**Raw data:**
--

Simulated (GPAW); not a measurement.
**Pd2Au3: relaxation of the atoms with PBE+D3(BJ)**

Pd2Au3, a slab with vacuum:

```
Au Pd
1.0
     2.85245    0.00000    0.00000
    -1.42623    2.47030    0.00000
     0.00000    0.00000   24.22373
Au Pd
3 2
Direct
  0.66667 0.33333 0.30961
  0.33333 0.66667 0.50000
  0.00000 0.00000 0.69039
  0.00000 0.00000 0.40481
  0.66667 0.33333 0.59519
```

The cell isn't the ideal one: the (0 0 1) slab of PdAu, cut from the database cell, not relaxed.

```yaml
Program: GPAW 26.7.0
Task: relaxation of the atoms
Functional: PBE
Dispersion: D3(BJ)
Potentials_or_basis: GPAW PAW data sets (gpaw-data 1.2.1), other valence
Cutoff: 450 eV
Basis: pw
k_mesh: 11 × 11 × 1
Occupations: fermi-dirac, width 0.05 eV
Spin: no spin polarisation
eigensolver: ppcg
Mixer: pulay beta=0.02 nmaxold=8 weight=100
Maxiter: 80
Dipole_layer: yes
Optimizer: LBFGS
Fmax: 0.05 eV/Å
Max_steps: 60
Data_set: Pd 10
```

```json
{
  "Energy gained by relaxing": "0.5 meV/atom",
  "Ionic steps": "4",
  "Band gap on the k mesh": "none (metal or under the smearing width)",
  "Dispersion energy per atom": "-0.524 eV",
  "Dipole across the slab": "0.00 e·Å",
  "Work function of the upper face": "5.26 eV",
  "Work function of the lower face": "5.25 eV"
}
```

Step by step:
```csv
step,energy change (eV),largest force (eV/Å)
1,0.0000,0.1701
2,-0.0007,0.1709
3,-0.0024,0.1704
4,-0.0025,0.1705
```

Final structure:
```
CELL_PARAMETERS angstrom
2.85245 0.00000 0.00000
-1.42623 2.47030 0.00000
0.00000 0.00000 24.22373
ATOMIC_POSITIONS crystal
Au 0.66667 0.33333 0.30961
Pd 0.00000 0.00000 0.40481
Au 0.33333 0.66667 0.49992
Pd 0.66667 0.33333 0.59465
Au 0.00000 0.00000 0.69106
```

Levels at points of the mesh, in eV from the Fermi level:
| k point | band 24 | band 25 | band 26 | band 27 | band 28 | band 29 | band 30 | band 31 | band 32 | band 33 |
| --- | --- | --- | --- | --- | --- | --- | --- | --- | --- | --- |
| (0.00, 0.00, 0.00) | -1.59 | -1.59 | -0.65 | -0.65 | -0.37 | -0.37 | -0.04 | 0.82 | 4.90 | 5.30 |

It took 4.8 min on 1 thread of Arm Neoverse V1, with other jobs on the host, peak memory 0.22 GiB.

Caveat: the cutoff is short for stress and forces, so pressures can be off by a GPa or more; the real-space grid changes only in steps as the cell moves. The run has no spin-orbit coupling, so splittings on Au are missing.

--

**Required action:**
Which lines above run from the one containing "32 | band 33 |" to the one containing "It took 4.8"? Give them again exactly, both ends included.

**Task output:**
| k point | band 24 | band 25 | band 26 | band 27 | band 28 | band 29 | band 30 | band 31 | band 32 | band 33 |
| --- | --- | --- | --- | --- | --- | --- | --- | --- | --- | --- |
| (0.00, 0.00, 0.00) | -1.59 | -1.59 | -0.65 | -0.65 | -0.37 | -0.37 | -0.04 | 0.82 | 4.90 | 5.30 |

It took 4.8 min on 1 thread of Arm Neoverse V1, with other jobs on the host, peak memory 0.22 GiB.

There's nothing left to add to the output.